Assigned task: An exact transcript of the records is what this task asks for.

Information shown:
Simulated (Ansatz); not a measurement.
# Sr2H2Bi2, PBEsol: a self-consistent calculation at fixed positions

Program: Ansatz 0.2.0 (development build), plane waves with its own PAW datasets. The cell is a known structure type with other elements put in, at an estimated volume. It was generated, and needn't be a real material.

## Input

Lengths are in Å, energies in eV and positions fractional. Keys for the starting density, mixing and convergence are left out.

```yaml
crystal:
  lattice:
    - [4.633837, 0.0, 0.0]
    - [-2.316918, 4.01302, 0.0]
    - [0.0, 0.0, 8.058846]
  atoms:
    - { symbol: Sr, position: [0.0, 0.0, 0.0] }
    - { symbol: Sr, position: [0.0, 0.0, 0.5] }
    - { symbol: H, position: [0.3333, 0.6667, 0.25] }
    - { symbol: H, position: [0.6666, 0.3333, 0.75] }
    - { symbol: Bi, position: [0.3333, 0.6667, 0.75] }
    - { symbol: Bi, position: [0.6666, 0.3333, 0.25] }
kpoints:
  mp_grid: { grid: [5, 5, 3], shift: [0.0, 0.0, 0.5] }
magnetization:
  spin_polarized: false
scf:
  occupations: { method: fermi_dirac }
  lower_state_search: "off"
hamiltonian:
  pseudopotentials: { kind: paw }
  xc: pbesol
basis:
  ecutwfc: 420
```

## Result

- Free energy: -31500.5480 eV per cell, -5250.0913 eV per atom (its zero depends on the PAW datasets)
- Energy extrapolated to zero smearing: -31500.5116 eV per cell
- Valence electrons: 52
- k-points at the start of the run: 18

Reply:
Simulated (Ansatz); not a measurement.
# Sr2H2Bi2, PBEsol: a self-consistent calculation at fixed positions

Program: Ansatz 0.2.0 (development build), plane waves with its own PAW datasets. The cell is a known structure type with other elements put in, at an estimated volume. It was generated, and needn't be a real material.

## Input

Lengths are in Å, energies in eV and positions fractional. Keys for the starting density, mixing and convergence are left out.

```yaml
crystal:
  lattice:
    - [4.633837, 0.0, 0.0]
    - [-2.316918, 4.01302, 0.0]
    - [0.0, 0.0, 8.058846]
  atoms:
    - { symbol: Sr, position: [0.0, 0.0, 0.0] }
    - { symbol: Sr, position: [0.0, 0.0, 0.5] }
    - { symbol: H, position: [0.3333, 0.6667, 0.25] }
    - { symbol: H, position: [0.6666, 0.3333, 0.75] }
    - { symbol: Bi, position: [0.3333, 0.6667, 0.75] }
    - { symbol: Bi, position: [0.6666, 0.3333, 0.25] }
kpoints:
  mp_grid: { grid: [5, 5, 3], shift: [0.0, 0.0, 0.5] }
magnetization:
  spin_polarized: false
scf:
  occupations: { method: fermi_dirac }
  lower_state_search: "off"
hamiltonian:
  pseudopotentials: { kind: paw }
  xc: pbesol
basis:
  ecutwfc: 420
```

## Result

- Free energy: -31500.5480 eV per cell, -5250.0913 eV per atom (its zero depends on the PAW datasets)
- Energy extrapolated to zero smearing: -31500.5116 eV per cell
- Valence electrons: 52
- k-points at the start of the run: 18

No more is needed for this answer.